> [Required action]:
Please retype the records below exactly, from the first line down to and including the line with "Ansatz runs on".

> [Exercise data]:
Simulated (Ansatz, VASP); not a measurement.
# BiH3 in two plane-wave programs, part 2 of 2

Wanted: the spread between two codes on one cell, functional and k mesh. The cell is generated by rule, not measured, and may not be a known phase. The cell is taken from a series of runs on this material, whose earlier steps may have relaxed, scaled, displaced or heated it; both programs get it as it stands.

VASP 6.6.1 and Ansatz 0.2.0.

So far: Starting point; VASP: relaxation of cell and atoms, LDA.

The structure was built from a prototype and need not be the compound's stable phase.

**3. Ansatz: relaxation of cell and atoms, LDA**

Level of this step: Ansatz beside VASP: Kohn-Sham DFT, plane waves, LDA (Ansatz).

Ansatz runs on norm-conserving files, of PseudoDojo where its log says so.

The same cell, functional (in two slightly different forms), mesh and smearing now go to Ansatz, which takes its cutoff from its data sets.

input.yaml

> [Answer area]:
Simulated (Ansatz, VASP); not a measurement.
# BiH3 in two plane-wave programs, part 2 of 2

Wanted: the spread between two codes on one cell, functional and k mesh. The cell is generated by rule, not measured, and may not be a known phase. The cell is taken from a series of runs on this material, whose earlier steps may have relaxed, scaled, displaced or heated it; both programs get it as it stands.

VASP 6.6.1 and Ansatz 0.2.0.

So far: Starting point; VASP: relaxation of cell and atoms, LDA.

The structure was built from a prototype and need not be the compound's stable phase.

**3. Ansatz: relaxation of cell and atoms, LDA**

Level of this step: Ansatz beside VASP: Kohn-Sham DFT, plane waves, LDA (Ansatz).

Ansatz runs on norm-conserving files, of PseudoDojo where its log says so.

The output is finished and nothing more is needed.